> _Information supplied_
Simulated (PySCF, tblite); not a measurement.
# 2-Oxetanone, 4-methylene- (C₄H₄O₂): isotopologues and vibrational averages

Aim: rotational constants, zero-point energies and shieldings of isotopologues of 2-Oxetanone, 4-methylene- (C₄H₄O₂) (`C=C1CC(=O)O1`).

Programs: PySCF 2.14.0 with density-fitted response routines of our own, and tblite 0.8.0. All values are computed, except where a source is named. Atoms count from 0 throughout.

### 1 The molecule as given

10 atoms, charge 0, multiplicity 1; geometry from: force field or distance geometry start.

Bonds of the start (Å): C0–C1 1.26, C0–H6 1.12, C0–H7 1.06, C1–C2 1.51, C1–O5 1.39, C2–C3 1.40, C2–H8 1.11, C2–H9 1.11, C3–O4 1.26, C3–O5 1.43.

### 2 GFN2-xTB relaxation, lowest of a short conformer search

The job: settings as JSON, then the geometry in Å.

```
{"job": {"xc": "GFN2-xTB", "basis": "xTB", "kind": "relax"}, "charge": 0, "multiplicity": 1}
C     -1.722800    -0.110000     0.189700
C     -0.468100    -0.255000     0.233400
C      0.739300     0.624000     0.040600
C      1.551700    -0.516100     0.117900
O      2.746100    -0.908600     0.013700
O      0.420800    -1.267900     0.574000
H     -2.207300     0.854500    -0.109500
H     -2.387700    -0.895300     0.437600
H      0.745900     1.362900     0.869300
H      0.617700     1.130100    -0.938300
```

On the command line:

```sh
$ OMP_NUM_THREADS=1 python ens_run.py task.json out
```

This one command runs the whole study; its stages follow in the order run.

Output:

> _Activity_
Write down again the exact lines running from the beginning of the data to the line containing "10 atoms, charge", with both ends included.

> _Exercise output_
Simulated (PySCF, tblite); not a measurement.
# 2-Oxetanone, 4-methylene- (C₄H₄O₂): isotopologues and vibrational averages

Aim: rotational constants, zero-point energies and shieldings of isotopologues of 2-Oxetanone, 4-methylene- (C₄H₄O₂) (`C=C1CC(=O)O1`).

Programs: PySCF 2.14.0 with density-fitted response routines of our own, and tblite 0.8.0. All values are computed, except where a source is named. Atoms count from 0 throughout.

### 1 The molecule as given

10 atoms, charge 0, multiplicity 1; geometry from: force field or distance geometry start.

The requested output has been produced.